■ Provided material ■
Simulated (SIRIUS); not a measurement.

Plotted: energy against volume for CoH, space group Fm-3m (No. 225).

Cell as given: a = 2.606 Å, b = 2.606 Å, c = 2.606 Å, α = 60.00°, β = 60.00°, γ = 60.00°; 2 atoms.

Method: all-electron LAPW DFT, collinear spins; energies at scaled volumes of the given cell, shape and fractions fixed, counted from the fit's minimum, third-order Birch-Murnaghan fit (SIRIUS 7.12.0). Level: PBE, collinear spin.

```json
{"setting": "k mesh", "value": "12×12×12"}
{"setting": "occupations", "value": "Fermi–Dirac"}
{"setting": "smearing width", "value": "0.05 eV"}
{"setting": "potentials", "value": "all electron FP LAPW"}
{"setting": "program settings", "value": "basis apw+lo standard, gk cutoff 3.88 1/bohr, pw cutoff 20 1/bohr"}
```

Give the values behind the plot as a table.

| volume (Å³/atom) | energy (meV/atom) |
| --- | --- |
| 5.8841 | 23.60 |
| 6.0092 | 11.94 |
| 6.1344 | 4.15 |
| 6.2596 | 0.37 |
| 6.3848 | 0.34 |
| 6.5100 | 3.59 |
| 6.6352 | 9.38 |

■ Assignment ■
Of all the entries above, retype exactly the lines from the line with "Cell as given: a" to the line with "6.5100 | 3.59 |", both included, and no others.

■ Task response ■
Cell as given: a = 2.606 Å, b = 2.606 Å, c = 2.606 Å, α = 60.00°, β = 60.00°, γ = 60.00°; 2 atoms.

Method: all-electron LAPW DFT, collinear spins; energies at scaled volumes of the given cell, shape and fractions fixed, counted from the fit's minimum, third-order Birch-Murnaghan fit (SIRIUS 7.12.0). Level: PBE, collinear spin.

```json
{"setting": "k mesh", "value": "12×12×12"}
{"setting": "occupations", "value": "Fermi–Dirac"}
{"setting": "smearing width", "value": "0.05 eV"}
{"setting": "potentials", "value": "all electron FP LAPW"}
{"setting": "program settings", "value": "basis apw+lo standard, gk cutoff 3.88 1/bohr, pw cutoff 20 1/bohr"}
```

Give the values behind the plot as a table.

| volume (Å³/atom) | energy (meV/atom) |
| --- | --- |
| 5.8841 | 23.60 |
| 6.0092 | 11.94 |
| 6.1344 | 4.15 |
| 6.2596 | 0.37 |
| 6.3848 | 0.34 |
| 6.5100 | 3.59 |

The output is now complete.